### Work instruction
Return the records exactly, from the first line through the "Question: Predict the outcome." line.

### Information provided
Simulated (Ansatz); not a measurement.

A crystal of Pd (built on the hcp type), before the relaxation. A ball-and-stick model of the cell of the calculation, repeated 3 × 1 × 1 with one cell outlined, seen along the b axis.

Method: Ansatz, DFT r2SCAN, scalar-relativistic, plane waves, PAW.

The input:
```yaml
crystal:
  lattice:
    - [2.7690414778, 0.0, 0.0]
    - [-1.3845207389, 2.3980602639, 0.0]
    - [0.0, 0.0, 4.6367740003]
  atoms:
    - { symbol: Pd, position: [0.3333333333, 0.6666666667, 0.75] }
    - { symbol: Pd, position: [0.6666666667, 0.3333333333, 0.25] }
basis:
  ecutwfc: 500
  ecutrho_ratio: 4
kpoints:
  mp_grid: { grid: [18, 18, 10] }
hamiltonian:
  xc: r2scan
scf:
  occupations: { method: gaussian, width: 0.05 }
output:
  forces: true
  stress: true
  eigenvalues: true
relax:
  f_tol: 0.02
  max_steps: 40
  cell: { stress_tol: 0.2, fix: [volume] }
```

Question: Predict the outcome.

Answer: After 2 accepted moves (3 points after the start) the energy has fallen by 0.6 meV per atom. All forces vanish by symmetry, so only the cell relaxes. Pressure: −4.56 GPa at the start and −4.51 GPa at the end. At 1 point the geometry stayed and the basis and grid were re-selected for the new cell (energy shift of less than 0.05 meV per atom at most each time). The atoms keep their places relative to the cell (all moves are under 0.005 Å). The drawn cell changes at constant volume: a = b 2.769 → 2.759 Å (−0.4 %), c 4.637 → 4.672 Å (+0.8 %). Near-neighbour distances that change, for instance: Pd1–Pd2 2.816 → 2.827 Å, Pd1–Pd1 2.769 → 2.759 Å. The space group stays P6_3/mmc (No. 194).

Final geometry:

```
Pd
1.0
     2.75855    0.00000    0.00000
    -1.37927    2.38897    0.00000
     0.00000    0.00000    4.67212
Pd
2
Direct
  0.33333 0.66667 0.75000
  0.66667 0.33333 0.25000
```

### Task solution
Simulated (Ansatz); not a measurement.

A crystal of Pd (built on the hcp type), before the relaxation. A ball-and-stick model of the cell of the calculation, repeated 3 × 1 × 1 with one cell outlined, seen along the b axis.

Method: Ansatz, DFT r2SCAN, scalar-relativistic, plane waves, PAW.

The input:
```yaml
crystal:
  lattice:
    - [2.7690414778, 0.0, 0.0]
    - [-1.3845207389, 2.3980602639, 0.0]
    - [0.0, 0.0, 4.6367740003]
  atoms:
    - { symbol: Pd, position: [0.3333333333, 0.6666666667, 0.75] }
    - { symbol: Pd, position: [0.6666666667, 0.3333333333, 0.25] }
basis:
  ecutwfc: 500
  ecutrho_ratio: 4
kpoints:
  mp_grid: { grid: [18, 18, 10] }
hamiltonian:
  xc: r2scan
scf:
  occupations: { method: gaussian, width: 0.05 }
output:
  forces: true
  stress: true
  eigenvalues: true
relax:
  f_tol: 0.02
  max_steps: 40
  cell: { stress_tol: 0.2, fix: [volume] }
```

Question: Predict the outcome.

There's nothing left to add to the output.